WORK INSTRUCTION: From the entries below, copy exactly the lines from the one that contains "a | 3.578 Å |" through the one that contains "Answer: The lattice", both included, and only those.

·····

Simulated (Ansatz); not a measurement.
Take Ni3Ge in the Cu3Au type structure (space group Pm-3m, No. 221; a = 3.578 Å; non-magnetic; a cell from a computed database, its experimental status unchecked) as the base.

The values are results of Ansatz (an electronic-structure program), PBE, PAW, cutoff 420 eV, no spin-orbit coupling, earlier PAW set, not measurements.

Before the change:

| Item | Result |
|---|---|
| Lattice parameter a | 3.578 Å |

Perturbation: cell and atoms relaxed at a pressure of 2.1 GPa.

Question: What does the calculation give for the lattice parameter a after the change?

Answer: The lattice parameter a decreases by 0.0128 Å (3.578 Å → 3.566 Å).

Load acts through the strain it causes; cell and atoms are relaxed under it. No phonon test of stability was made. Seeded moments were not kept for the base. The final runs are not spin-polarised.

·····

EXERCISE ANSWER:
| Lattice parameter a | 3.578 Å |

Perturbation: cell and atoms relaxed at a pressure of 2.1 GPa.

Question: What does the calculation give for the lattice parameter a after the change?

Answer: The lattice parameter a decreases by 0.0128 Å (3.578 Å → 3.566 Å).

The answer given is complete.